INPUT DATA: Begin

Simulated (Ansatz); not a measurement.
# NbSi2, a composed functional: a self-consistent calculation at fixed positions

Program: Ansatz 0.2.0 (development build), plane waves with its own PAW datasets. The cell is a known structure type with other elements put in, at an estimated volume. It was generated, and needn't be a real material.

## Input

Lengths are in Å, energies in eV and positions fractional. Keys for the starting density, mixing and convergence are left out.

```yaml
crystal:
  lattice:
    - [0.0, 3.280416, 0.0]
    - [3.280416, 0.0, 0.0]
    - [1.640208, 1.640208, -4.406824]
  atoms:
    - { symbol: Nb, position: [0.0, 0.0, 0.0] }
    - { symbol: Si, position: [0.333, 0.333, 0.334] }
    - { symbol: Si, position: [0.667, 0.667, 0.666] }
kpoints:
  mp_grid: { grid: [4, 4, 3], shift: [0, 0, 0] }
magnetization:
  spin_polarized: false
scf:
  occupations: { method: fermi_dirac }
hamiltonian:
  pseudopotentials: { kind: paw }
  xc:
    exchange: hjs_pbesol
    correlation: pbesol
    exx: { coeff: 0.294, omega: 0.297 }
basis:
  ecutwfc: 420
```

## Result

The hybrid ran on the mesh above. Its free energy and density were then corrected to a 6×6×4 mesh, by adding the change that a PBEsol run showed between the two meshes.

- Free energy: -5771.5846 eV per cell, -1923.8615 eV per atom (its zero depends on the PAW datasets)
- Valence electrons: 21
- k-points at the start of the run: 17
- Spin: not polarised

INPUT DATA: End

Would you set down every record again, exactly as it appears above?

EXPECTED ANSWER:
Simulated (Ansatz); not a measurement.
# NbSi2, a composed functional: a self-consistent calculation at fixed positions

Program: Ansatz 0.2.0 (development build), plane waves with its own PAW datasets. The cell is a known structure type with other elements put in, at an estimated volume. It was generated, and needn't be a real material.

## Input

Lengths are in Å, energies in eV and positions fractional. Keys for the starting density, mixing and convergence are left out.

```yaml
crystal:
  lattice:
    - [0.0, 3.280416, 0.0]
    - [3.280416, 0.0, 0.0]
    - [1.640208, 1.640208, -4.406824]
  atoms:
    - { symbol: Nb, position: [0.0, 0.0, 0.0] }
    - { symbol: Si, position: [0.333, 0.333, 0.334] }
    - { symbol: Si, position: [0.667, 0.667, 0.666] }
kpoints:
  mp_grid: { grid: [4, 4, 3], shift: [0, 0, 0] }
magnetization:
  spin_polarized: false
scf:
  occupations: { method: fermi_dirac }
hamiltonian:
  pseudopotentials: { kind: paw }
  xc:
    exchange: hjs_pbesol
    correlation: pbesol
    exx: { coeff: 0.294, omega: 0.297 }
basis:
  ecutwfc: 420
```

## Result

The hybrid ran on the mesh above. Its free energy and density were then corrected to a 6×6×4 mesh, by adding the change that a PBEsol run showed between the two meshes.

- Free energy: -5771.5846 eV per cell, -1923.8615 eV per atom (its zero depends on the PAW datasets)
- Valence electrons: 21
- k-points at the start of the run: 17
- Spin: not polarised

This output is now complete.